■ Supplied data ■
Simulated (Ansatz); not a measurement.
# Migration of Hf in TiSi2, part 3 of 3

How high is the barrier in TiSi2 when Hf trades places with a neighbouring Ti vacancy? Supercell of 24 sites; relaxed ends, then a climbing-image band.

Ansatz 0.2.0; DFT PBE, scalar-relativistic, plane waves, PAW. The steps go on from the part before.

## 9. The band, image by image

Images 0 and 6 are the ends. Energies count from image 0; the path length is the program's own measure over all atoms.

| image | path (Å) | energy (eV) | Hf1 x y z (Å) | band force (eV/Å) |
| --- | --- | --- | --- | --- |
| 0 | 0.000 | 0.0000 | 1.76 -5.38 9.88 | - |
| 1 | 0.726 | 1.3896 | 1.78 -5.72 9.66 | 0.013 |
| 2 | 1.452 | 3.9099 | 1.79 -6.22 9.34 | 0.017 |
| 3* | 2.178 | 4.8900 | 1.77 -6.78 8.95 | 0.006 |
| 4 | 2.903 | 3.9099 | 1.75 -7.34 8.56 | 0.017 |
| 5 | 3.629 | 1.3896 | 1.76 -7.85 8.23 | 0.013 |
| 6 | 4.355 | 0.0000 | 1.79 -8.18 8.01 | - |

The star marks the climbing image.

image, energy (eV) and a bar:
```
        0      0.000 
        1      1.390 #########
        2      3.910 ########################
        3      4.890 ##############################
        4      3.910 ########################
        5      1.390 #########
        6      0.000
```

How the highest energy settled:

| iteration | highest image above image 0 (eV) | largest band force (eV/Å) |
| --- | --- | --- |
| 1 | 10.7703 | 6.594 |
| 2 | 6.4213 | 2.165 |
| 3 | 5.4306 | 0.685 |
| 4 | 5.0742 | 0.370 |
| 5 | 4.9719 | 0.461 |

■ Work order ■
Repeat exactly the lines of the listing above, from the one with "largest band force (eV/Å) |" down to the one with "5.0742 | 0.370 |"; both of those lines belong in the range.

■ Task output ■
| iteration | highest image above image 0 (eV) | largest band force (eV/Å) |
| --- | --- | --- |
| 1 | 10.7703 | 6.594 |
| 2 | 6.4213 | 2.165 |
| 3 | 5.4306 | 0.685 |
| 4 | 5.0742 | 0.370 |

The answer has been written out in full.